> **Listed entries**
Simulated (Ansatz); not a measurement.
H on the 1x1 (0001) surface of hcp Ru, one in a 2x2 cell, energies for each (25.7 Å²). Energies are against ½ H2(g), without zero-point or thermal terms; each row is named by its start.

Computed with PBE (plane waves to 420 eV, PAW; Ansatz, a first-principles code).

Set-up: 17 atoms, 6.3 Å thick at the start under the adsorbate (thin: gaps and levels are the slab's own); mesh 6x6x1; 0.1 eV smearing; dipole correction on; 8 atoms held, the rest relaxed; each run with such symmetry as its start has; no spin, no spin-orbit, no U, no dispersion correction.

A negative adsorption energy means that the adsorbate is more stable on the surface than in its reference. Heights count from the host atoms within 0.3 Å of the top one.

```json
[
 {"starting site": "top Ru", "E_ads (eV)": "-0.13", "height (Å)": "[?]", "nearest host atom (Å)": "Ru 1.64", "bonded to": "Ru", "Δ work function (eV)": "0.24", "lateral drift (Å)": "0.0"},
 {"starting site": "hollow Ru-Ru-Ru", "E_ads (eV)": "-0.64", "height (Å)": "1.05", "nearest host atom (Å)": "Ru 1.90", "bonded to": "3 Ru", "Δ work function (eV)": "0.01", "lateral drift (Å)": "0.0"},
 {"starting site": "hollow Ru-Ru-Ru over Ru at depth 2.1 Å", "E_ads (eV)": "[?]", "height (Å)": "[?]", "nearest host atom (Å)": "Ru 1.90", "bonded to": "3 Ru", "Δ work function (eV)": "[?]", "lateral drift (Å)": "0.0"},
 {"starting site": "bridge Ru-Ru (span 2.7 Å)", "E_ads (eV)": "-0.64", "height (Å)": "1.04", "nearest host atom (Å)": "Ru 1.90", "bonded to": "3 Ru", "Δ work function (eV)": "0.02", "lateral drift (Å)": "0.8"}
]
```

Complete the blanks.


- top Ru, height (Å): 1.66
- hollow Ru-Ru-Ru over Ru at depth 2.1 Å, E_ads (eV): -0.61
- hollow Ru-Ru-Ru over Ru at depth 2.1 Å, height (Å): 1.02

> **Work instruction**
Give back exactly what runs from the first line of the listing above to the line that contains "Complete the blanks.", keeping both end lines.

> **Worked solution**
Simulated (Ansatz); not a measurement.
H on the 1x1 (0001) surface of hcp Ru, one in a 2x2 cell, energies for each (25.7 Å²). Energies are against ½ H2(g), without zero-point or thermal terms; each row is named by its start.

Computed with PBE (plane waves to 420 eV, PAW; Ansatz, a first-principles code).

Set-up: 17 atoms, 6.3 Å thick at the start under the adsorbate (thin: gaps and levels are the slab's own); mesh 6x6x1; 0.1 eV smearing; dipole correction on; 8 atoms held, the rest relaxed; each run with such symmetry as its start has; no spin, no spin-orbit, no U, no dispersion correction.

A negative adsorption energy means that the adsorbate is more stable on the surface than in its reference. Heights count from the host atoms within 0.3 Å of the top one.

```json
[
 {"starting site": "top Ru", "E_ads (eV)": "-0.13", "height (Å)": "[?]", "nearest host atom (Å)": "Ru 1.64", "bonded to": "Ru", "Δ work function (eV)": "0.24", "lateral drift (Å)": "0.0"},
 {"starting site": "hollow Ru-Ru-Ru", "E_ads (eV)": "-0.64", "height (Å)": "1.05", "nearest host atom (Å)": "Ru 1.90", "bonded to": "3 Ru", "Δ work function (eV)": "0.01", "lateral drift (Å)": "0.0"},
 {"starting site": "hollow Ru-Ru-Ru over Ru at depth 2.1 Å", "E_ads (eV)": "[?]", "height (Å)": "[?]", "nearest host atom (Å)": "Ru 1.90", "bonded to": "3 Ru", "Δ work function (eV)": "[?]", "lateral drift (Å)": "0.0"},
 {"starting site": "bridge Ru-Ru (span 2.7 Å)", "E_ads (eV)": "-0.64", "height (Å)": "1.04", "nearest host atom (Å)": "Ru 1.90", "bonded to": "3 Ru", "Δ work function (eV)": "0.02", "lateral drift (Å)": "0.8"}
]
```

Complete the blanks.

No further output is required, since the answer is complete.